───── Data listing ─────

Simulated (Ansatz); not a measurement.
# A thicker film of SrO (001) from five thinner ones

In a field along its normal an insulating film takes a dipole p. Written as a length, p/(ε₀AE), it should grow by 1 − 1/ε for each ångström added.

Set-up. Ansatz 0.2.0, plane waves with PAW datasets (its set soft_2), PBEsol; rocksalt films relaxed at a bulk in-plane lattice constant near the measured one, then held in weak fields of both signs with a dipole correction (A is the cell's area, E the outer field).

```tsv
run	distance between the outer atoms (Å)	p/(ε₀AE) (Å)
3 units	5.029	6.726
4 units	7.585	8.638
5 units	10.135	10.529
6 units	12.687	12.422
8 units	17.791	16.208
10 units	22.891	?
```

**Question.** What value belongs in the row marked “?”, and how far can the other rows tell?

─────

Work request:
Print the listing once more, exactly as it stands above.

Task result:
Simulated (Ansatz); not a measurement.
# A thicker film of SrO (001) from five thinner ones

In a field along its normal an insulating film takes a dipole p. Written as a length, p/(ε₀AE), it should grow by 1 − 1/ε for each ångström added.

Set-up. Ansatz 0.2.0, plane waves with PAW datasets (its set soft_2), PBEsol; rocksalt films relaxed at a bulk in-plane lattice constant near the measured one, then held in weak fields of both signs with a dipole correction (A is the cell's area, E the outer field).

```tsv
run	distance between the outer atoms (Å)	p/(ε₀AE) (Å)
3 units	5.029	6.726
4 units	7.585	8.638
5 units	10.135	10.529
6 units	12.687	12.422
8 units	17.791	16.208
10 units	22.891	?
```

**Question.** What value belongs in the row marked “?”, and how far can the other rows tell?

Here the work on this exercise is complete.